INFORMATION PROVIDED:
Content starts

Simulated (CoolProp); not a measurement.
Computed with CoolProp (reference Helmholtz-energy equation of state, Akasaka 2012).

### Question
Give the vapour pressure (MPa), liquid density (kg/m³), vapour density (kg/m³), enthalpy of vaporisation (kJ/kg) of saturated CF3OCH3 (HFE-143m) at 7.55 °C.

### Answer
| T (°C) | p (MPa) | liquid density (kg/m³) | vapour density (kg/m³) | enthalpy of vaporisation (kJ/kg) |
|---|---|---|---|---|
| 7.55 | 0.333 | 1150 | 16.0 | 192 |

Content ends

BRIEF:
Retype the material in full. Each word must match.

YOUR RESPONSE:
Simulated (CoolProp); not a measurement.
Computed with CoolProp (reference Helmholtz-energy equation of state, Akasaka 2012).

### Question
Give the vapour pressure (MPa), liquid density (kg/m³), vapour density (kg/m³), enthalpy of vaporisation (kJ/kg) of saturated CF3OCH3 (HFE-143m) at 7.55 °C.

### Answer
| T (°C) | p (MPa) | liquid density (kg/m³) | vapour density (kg/m³) | enthalpy of vaporisation (kJ/kg) |
|---|---|---|---|---|
| 7.55 | 0.333 | 1150 | 16.0 | 192 |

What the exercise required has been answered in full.